→ ASSIGNED TASK:
Stopping right after the line with "rc 0.85 bohr", please reproduce the material below exactly from its first line.

→ ENTRIES PROVIDED:
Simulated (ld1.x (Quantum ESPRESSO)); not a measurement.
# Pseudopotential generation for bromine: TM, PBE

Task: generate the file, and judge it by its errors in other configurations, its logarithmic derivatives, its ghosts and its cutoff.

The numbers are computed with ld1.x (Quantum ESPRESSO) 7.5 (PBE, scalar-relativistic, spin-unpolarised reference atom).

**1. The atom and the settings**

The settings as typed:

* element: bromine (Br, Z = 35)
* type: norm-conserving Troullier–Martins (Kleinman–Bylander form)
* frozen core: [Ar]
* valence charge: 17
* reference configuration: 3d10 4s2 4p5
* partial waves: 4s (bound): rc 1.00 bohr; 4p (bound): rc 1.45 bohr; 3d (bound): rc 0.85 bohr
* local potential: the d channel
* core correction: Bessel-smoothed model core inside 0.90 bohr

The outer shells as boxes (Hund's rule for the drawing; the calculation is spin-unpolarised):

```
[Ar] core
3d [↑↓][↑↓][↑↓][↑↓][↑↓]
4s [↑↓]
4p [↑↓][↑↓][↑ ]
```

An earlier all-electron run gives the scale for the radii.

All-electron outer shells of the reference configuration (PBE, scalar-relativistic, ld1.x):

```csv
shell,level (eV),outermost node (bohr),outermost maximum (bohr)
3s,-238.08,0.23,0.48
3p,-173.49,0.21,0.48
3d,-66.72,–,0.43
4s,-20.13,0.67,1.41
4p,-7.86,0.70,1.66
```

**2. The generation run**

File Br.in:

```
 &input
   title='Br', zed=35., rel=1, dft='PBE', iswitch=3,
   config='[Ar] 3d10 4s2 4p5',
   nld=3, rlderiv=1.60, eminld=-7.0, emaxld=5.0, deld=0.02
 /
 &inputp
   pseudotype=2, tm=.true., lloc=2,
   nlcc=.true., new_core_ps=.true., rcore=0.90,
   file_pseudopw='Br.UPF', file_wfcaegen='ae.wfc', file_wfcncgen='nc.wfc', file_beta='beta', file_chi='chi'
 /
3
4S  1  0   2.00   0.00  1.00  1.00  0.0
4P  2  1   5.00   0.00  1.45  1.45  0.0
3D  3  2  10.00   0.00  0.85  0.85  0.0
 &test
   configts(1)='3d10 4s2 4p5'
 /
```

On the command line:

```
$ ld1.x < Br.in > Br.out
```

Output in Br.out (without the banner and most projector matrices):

→ EXERCISE OUTPUT:
Simulated (ld1.x (Quantum ESPRESSO)); not a measurement.
# Pseudopotential generation for bromine: TM, PBE

Task: generate the file, and judge it by its errors in other configurations, its logarithmic derivatives, its ghosts and its cutoff.

The numbers are computed with ld1.x (Quantum ESPRESSO) 7.5 (PBE, scalar-relativistic, spin-unpolarised reference atom).

**1. The atom and the settings**

The settings as typed:

* element: bromine (Br, Z = 35)
* type: norm-conserving Troullier–Martins (Kleinman–Bylander form)
* frozen core: [Ar]
* valence charge: 17
* reference configuration: 3d10 4s2 4p5
* partial waves: 4s (bound): rc 1.00 bohr; 4p (bound): rc 1.45 bohr; 3d (bound): rc 0.85 bohr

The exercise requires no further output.